▶ [Assigned task]: The whole listing below should be output again, word for word.

───── Given data ─────
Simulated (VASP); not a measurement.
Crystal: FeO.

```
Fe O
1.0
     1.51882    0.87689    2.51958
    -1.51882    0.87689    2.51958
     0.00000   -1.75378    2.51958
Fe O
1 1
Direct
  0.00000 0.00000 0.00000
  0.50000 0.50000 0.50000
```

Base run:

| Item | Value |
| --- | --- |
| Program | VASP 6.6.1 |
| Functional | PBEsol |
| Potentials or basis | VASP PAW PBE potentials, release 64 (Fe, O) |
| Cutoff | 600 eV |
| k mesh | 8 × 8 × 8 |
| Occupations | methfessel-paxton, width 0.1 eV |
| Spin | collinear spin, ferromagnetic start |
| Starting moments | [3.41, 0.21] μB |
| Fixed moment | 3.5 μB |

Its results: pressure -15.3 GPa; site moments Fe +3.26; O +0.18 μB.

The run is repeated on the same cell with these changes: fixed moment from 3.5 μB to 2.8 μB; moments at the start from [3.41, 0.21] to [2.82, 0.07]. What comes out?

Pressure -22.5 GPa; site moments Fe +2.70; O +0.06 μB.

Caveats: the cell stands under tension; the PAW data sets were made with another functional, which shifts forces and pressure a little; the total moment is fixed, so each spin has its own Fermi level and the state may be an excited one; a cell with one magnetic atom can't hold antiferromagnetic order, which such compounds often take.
─────

▶ [Result]:
Simulated (VASP); not a measurement.
Crystal: FeO.

```
Fe O
1.0
     1.51882    0.87689    2.51958
    -1.51882    0.87689    2.51958
     0.00000   -1.75378    2.51958
Fe O
1 1
Direct
  0.00000 0.00000 0.00000
  0.50000 0.50000 0.50000
```

Base run:

| Item | Value |
| --- | --- |
| Program | VASP 6.6.1 |
| Functional | PBEsol |
| Potentials or basis | VASP PAW PBE potentials, release 64 (Fe, O) |
| Cutoff | 600 eV |
| k mesh | 8 × 8 × 8 |
| Occupations | methfessel-paxton, width 0.1 eV |
| Spin | collinear spin, ferromagnetic start |
| Starting moments | [3.41, 0.21] μB |
| Fixed moment | 3.5 μB |

Its results: pressure -15.3 GPa; site moments Fe +3.26; O +0.18 μB.

The run is repeated on the same cell with these changes: fixed moment from 3.5 μB to 2.8 μB; moments at the start from [3.41, 0.21] to [2.82, 0.07]. What comes out?

Pressure -22.5 GPa; site moments Fe +2.70; O +0.06 μB.

Caveats: the cell stands under tension; the PAW data sets were made with another functional, which shifts forces and pressure a little; the total moment is fixed, so each spin has its own Fermi level and the state may be an excited one; a cell with one magnetic atom can't hold antiferromagnetic order, which such compounds often take.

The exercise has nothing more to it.